## [WORK REQUEST]
Look through the data below for the line with "Ir₂P, Fm-3m, a", and transcribe it exactly together with each line after it up to and including the line with "Answer: With the". Give nothing else.

▬▬▬▬▬▬

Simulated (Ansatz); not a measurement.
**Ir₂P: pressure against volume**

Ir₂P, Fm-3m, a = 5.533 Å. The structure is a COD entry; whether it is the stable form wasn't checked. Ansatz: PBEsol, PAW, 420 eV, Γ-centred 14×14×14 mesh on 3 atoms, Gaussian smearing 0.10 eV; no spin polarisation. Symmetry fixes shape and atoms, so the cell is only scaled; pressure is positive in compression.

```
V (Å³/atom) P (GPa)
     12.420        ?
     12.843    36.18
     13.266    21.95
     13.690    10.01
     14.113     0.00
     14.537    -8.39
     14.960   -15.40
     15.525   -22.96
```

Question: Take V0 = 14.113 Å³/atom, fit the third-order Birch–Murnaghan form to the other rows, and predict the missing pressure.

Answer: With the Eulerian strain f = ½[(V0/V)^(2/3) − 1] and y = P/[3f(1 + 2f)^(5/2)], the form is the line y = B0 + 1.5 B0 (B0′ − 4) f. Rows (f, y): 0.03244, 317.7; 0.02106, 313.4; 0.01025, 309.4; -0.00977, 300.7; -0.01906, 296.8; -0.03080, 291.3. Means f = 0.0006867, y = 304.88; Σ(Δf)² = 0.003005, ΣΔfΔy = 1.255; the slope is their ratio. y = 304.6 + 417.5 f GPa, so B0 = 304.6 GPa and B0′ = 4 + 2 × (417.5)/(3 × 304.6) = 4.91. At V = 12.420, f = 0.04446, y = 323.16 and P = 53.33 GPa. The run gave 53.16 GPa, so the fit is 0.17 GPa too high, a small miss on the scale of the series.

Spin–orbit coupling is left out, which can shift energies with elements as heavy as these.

▬▬▬▬▬▬

## [WORKED SOLUTION]
Ir₂P, Fm-3m, a = 5.533 Å. The structure is a COD entry; whether it is the stable form wasn't checked. Ansatz: PBEsol, PAW, 420 eV, Γ-centred 14×14×14 mesh on 3 atoms, Gaussian smearing 0.10 eV; no spin polarisation. Symmetry fixes shape and atoms, so the cell is only scaled; pressure is positive in compression.

```
V (Å³/atom) P (GPa)
     12.420        ?
     12.843    36.18
     13.266    21.95
     13.690    10.01
     14.113     0.00
     14.537    -8.39
     14.960   -15.40
     15.525   -22.96
```

Question: Take V0 = 14.113 Å³/atom, fit the third-order Birch–Murnaghan form to the other rows, and predict the missing pressure.

Answer: With the Eulerian strain f = ½[(V0/V)^(2/3) − 1] and y = P/[3f(1 + 2f)^(5/2)], the form is the line y = B0 + 1.5 B0 (B0′ − 4) f. Rows (f, y): 0.03244, 317.7; 0.02106, 313.4; 0.01025, 309.4; -0.00977, 300.7; -0.01906, 296.8; -0.03080, 291.3. Means f = 0.0006867, y = 304.88; Σ(Δf)² = 0.003005, ΣΔfΔy = 1.255; the slope is their ratio. y = 304.6 + 417.5 f GPa, so B0 = 304.6 GPa and B0′ = 4 + 2 × (417.5)/(3 × 304.6) = 4.91. At V = 12.420, f = 0.04446, y = 323.16 and P = 53.33 GPa. The run gave 53.16 GPa, so the fit is 0.17 GPa too high, a small miss on the scale of the series.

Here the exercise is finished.